• WORK ORDER:
I need the records below retyped exactly.

• ENTRIES SHOWN:
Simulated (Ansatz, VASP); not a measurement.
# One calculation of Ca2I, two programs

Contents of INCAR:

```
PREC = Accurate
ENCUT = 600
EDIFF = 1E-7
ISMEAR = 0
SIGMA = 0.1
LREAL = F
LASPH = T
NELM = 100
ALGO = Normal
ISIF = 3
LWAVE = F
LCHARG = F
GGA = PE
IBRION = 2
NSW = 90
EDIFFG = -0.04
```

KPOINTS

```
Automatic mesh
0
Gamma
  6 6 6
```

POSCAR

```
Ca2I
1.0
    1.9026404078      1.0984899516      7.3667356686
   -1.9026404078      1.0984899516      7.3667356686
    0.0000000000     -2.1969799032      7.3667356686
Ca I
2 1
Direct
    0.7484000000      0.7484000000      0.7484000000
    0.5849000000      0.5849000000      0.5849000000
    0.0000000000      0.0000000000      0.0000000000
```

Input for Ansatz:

• EXERCISE OUTPUT:
Simulated (Ansatz, VASP); not a measurement.
# One calculation of Ca2I, two programs

Contents of INCAR:

```
PREC = Accurate
ENCUT = 600
EDIFF = 1E-7
ISMEAR = 0
SIGMA = 0.1
LREAL = F
LASPH = T
NELM = 100
ALGO = Normal
ISIF = 3
LWAVE = F
LCHARG = F
GGA = PE
IBRION = 2
NSW = 90
EDIFFG = -0.04
```

KPOINTS

```
Automatic mesh
0
Gamma
  6 6 6
```

POSCAR

```
Ca2I
1.0
    1.9026404078      1.0984899516      7.3667356686
   -1.9026404078      1.0984899516      7.3667356686
    0.0000000000     -2.1969799032      7.3667356686
Ca I
2 1
Direct
    0.7484000000      0.7484000000      0.7484000000
    0.5849000000      0.5849000000      0.5849000000
    0.0000000000      0.0000000000      0.0000000000
```

Input for Ansatz:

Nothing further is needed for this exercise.